____________
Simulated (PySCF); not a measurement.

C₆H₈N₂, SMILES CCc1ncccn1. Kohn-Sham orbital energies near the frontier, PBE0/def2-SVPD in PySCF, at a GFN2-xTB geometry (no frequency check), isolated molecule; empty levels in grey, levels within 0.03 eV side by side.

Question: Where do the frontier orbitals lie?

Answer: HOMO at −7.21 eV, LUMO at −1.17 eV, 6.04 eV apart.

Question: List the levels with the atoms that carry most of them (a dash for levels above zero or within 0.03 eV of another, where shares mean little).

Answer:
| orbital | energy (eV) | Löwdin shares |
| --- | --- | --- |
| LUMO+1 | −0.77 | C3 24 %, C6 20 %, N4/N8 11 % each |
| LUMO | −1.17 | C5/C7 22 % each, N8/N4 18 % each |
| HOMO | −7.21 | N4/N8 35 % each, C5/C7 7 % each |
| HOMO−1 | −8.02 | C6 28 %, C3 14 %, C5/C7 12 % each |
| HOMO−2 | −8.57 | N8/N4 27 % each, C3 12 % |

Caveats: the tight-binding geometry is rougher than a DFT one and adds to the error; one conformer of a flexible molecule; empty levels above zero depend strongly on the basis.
____________

▸ WORK REQUEST
Beginning with the top line of the data above, output every line exactly until the one that contains "Answer: HOMO at", and include that one too.

▸ RESPONSE BOX
Simulated (PySCF); not a measurement.

C₆H₈N₂, SMILES CCc1ncccn1. Kohn-Sham orbital energies near the frontier, PBE0/def2-SVPD in PySCF, at a GFN2-xTB geometry (no frequency check), isolated molecule; empty levels in grey, levels within 0.03 eV side by side.

Question: Where do the frontier orbitals lie?

Answer: HOMO at −7.21 eV, LUMO at −1.17 eV, 6.04 eV apart.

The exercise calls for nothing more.